§ **WORK ITEM**:
What you return should be every line of the material, unchanged.

━━ LISTED RECORDS
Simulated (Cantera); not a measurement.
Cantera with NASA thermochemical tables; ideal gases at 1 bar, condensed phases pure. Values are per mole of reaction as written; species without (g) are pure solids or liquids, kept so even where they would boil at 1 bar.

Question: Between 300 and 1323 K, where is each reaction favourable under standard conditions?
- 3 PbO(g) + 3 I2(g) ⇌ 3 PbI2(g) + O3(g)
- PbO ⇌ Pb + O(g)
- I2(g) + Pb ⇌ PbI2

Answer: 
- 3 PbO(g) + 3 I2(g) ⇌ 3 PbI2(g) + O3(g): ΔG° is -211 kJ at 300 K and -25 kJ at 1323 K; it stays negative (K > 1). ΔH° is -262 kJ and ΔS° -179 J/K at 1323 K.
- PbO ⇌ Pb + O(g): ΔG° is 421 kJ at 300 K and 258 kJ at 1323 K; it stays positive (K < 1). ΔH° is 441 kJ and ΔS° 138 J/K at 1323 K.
━━━━

§ **TASK SOLUTION**:
Simulated (Cantera); not a measurement.
Cantera with NASA thermochemical tables; ideal gases at 1 bar, condensed phases pure. Values are per mole of reaction as written; species without (g) are pure solids or liquids, kept so even where they would boil at 1 bar.

Question: Between 300 and 1323 K, where is each reaction favourable under standard conditions?
- 3 PbO(g) + 3 I2(g) ⇌ 3 PbI2(g) + O3(g)
- PbO ⇌ Pb + O(g)
- I2(g) + Pb ⇌ PbI2

Answer: 
- 3 PbO(g) + 3 I2(g) ⇌ 3 PbI2(g) + O3(g): ΔG° is -211 kJ at 300 K and -25 kJ at 1323 K; it stays negative (K > 1). ΔH° is -262 kJ and ΔS° -179 J/K at 1323 K.
- PbO ⇌ Pb + O(g): ΔG° is 421 kJ at 300 K and 258 kJ at 1323 K; it stays positive (K < 1). ΔH° is 441 kJ and ΔS° 138 J/K at 1323 K.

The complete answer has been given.